_Exercise_: Once the line with "Density of states" is found in the entries below, print it and each following line exactly, stopping after the line with "The cell is"; print nothing else.

- - - -

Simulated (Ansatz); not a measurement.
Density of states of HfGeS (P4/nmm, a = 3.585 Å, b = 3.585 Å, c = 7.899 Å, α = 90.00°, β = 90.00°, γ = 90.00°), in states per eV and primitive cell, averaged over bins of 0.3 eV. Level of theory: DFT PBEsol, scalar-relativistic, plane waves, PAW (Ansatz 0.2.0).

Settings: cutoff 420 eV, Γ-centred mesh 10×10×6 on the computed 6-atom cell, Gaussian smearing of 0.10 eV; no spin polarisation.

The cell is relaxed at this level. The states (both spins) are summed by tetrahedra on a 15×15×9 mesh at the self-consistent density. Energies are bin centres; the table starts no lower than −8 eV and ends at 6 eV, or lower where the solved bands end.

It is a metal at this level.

- - - -

_Problem solution_:
Density of states of HfGeS (P4/nmm, a = 3.585 Å, b = 3.585 Å, c = 7.899 Å, α = 90.00°, β = 90.00°, γ = 90.00°), in states per eV and primitive cell, averaged over bins of 0.3 eV. Level of theory: DFT PBEsol, scalar-relativistic, plane waves, PAW (Ansatz 0.2.0).

Settings: cutoff 420 eV, Γ-centred mesh 10×10×6 on the computed 6-atom cell, Gaussian smearing of 0.10 eV; no spin polarisation.

The cell is relaxed at this level. The states (both spins) are summed by tetrahedra on a 15×15×9 mesh at the self-consistent density. Energies are bin centres; the table starts no lower than −8 eV and ends at 6 eV, or lower where the solved bands end.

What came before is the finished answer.